- Task item:
Go to the line holding "Aim: the optical" in the entries below and write out exactly every line down to and including the line holding "### 2 Optical spectrum, PBEsol".

- Information provided:
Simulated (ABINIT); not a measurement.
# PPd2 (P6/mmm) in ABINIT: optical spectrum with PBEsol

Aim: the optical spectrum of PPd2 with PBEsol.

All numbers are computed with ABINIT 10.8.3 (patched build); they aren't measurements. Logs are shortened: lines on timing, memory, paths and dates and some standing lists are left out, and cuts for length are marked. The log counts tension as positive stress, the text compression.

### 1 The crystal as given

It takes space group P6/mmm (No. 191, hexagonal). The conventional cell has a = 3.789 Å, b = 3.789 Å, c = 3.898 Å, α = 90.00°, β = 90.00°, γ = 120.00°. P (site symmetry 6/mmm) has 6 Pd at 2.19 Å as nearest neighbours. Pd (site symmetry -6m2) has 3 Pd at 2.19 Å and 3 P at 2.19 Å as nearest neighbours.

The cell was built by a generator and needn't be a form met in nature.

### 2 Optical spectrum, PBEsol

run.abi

- Answer space:
Aim: the optical spectrum of PPd2 with PBEsol.

All numbers are computed with ABINIT 10.8.3 (patched build); they aren't measurements. Logs are shortened: lines on timing, memory, paths and dates and some standing lists are left out, and cuts for length are marked. The log counts tension as positive stress, the text compression.

### 1 The crystal as given

It takes space group P6/mmm (No. 191, hexagonal). The conventional cell has a = 3.789 Å, b = 3.789 Å, c = 3.898 Å, α = 90.00°, β = 90.00°, γ = 120.00°. P (site symmetry 6/mmm) has 6 Pd at 2.19 Å as nearest neighbours. Pd (site symmetry -6m2) has 3 Pd at 2.19 Å and 3 P at 2.19 Å as nearest neighbours.

The cell was built by a generator and needn't be a form met in nature.

### 2 Optical spectrum, PBEsol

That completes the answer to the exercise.